From the first entry to the last, repeat the listing exactly.

----------------------------------------

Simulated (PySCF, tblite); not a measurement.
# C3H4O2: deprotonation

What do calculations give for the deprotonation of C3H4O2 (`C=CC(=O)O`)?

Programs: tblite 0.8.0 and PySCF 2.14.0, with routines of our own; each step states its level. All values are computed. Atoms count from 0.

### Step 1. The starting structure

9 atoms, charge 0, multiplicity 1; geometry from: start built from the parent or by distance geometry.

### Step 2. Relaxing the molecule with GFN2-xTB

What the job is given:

----------------------------------------

- [Answer area]:
Simulated (PySCF, tblite); not a measurement.
# C3H4O2: deprotonation

What do calculations give for the deprotonation of C3H4O2 (`C=CC(=O)O`)?

Programs: tblite 0.8.0 and PySCF 2.14.0, with routines of our own; each step states its level. All values are computed. Atoms count from 0.

### Step 1. The starting structure

9 atoms, charge 0, multiplicity 1; geometry from: start built from the parent or by distance geometry.

### Step 2. Relaxing the molecule with GFN2-xTB

What the job is given:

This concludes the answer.